WORK ITEM: In the listing below, locate the line that contains "The candidates are" and the line that contains "3g | 10.7 |". Restate word for word those two lines and every line between them, and nothing else.

***** DATA RECORDS

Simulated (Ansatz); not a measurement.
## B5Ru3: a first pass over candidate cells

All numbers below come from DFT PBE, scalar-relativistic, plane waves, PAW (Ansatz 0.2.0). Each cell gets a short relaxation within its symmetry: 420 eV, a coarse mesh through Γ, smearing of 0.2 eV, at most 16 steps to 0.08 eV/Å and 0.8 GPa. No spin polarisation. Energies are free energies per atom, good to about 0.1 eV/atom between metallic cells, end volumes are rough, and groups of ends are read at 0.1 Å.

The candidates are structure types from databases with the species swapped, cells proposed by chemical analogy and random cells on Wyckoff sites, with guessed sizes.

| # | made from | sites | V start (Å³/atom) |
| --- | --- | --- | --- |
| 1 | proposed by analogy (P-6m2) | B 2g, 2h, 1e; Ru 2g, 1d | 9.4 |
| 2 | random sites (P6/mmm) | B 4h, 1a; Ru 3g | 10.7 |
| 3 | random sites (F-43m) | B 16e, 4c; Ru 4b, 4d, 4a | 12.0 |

**********

WORKED SOLUTION:
The candidates are structure types from databases with the species swapped, cells proposed by chemical analogy and random cells on Wyckoff sites, with guessed sizes.

| # | made from | sites | V start (Å³/atom) |
| --- | --- | --- | --- |
| 1 | proposed by analogy (P-6m2) | B 2g, 2h, 1e; Ru 2g, 1d | 9.4 |
| 2 | random sites (P6/mmm) | B 4h, 1a; Ru 3g | 10.7 |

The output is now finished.